-- Work request --
Everything in the data below should be restated word for word.

[Information supplied Boundary: Start]

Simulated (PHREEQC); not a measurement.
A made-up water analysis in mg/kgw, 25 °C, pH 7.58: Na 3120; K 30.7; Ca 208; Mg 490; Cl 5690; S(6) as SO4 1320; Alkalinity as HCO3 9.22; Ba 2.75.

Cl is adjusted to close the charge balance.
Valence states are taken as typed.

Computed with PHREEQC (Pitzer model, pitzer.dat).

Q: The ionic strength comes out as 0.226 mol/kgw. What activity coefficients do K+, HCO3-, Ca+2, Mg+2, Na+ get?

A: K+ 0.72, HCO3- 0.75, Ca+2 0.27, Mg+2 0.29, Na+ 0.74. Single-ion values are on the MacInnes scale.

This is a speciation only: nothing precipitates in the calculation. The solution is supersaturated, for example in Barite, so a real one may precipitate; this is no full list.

[Information supplied Boundary: End]

-- Answer box --
Simulated (PHREEQC); not a measurement.
A made-up water analysis in mg/kgw, 25 °C, pH 7.58: Na 3120; K 30.7; Ca 208; Mg 490; Cl 5690; S(6) as SO4 1320; Alkalinity as HCO3 9.22; Ba 2.75.

Cl is adjusted to close the charge balance.
Valence states are taken as typed.

Computed with PHREEQC (Pitzer model, pitzer.dat).

Q: The ionic strength comes out as 0.226 mol/kgw. What activity coefficients do K+, HCO3-, Ca+2, Mg+2, Na+ get?

A: K+ 0.72, HCO3- 0.75, Ca+2 0.27, Mg+2 0.29, Na+ 0.74. Single-ion values are on the MacInnes scale.

This is a speciation only: nothing precipitates in the calculation. The solution is supersaturated, for example in Barite, so a real one may precipitate; this is no full list.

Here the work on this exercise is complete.